Start at the first line of the material below and retype each line through the one containing "u = -1.9750, so", exactly.

=== Begin Enclosure ===

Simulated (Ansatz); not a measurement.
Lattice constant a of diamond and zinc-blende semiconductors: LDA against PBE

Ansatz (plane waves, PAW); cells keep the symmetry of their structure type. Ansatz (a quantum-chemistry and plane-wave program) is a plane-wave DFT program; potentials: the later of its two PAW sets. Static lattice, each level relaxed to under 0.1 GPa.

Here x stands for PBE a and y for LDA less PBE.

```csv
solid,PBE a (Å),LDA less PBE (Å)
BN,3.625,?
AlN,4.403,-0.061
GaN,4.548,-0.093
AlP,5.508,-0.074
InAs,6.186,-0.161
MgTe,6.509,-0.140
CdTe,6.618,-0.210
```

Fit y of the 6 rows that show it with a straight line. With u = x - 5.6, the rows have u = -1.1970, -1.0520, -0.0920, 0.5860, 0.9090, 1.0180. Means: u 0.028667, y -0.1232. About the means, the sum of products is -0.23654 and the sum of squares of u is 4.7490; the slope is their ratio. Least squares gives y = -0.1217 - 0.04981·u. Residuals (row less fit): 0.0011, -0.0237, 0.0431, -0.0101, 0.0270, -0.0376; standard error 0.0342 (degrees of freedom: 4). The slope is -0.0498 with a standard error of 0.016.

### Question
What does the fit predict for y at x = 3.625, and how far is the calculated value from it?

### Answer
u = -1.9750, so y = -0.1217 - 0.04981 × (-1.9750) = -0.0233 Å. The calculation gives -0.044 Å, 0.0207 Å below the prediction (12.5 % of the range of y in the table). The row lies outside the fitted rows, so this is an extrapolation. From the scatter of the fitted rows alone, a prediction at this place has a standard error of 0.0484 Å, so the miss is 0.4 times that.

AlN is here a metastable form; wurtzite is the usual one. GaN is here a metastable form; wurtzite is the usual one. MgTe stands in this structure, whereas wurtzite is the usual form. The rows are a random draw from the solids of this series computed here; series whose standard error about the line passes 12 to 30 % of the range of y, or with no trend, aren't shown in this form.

=== End Enclosure ===

=== Answer area ===
Simulated (Ansatz); not a measurement.
Lattice constant a of diamond and zinc-blende semiconductors: LDA against PBE

Ansatz (plane waves, PAW); cells keep the symmetry of their structure type. Ansatz (a quantum-chemistry and plane-wave program) is a plane-wave DFT program; potentials: the later of its two PAW sets. Static lattice, each level relaxed to under 0.1 GPa.

Here x stands for PBE a and y for LDA less PBE.

```csv
solid,PBE a (Å),LDA less PBE (Å)
BN,3.625,?
AlN,4.403,-0.061
GaN,4.548,-0.093
AlP,5.508,-0.074
InAs,6.186,-0.161
MgTe,6.509,-0.140
CdTe,6.618,-0.210
```

Fit y of the 6 rows that show it with a straight line. With u = x - 5.6, the rows have u = -1.1970, -1.0520, -0.0920, 0.5860, 0.9090, 1.0180. Means: u 0.028667, y -0.1232. About the means, the sum of products is -0.23654 and the sum of squares of u is 4.7490; the slope is their ratio. Least squares gives y = -0.1217 - 0.04981·u. Residuals (row less fit): 0.0011, -0.0237, 0.0431, -0.0101, 0.0270, -0.0376; standard error 0.0342 (degrees of freedom: 4). The slope is -0.0498 with a standard error of 0.016.

### Question
What does the fit predict for y at x = 3.625, and how far is the calculated value from it?

### Answer
u = -1.9750, so y = -0.1217 - 0.04981 × (-1.9750) = -0.0233 Å. The calculation gives -0.044 Å, 0.0207 Å below the prediction (12.5 % of the range of y in the table). The row lies outside the fitted rows, so this is an extrapolation. From the scatter of the fitted rows alone, a prediction at this place has a standard error of 0.0484 Å, so the miss is 0.4 times that.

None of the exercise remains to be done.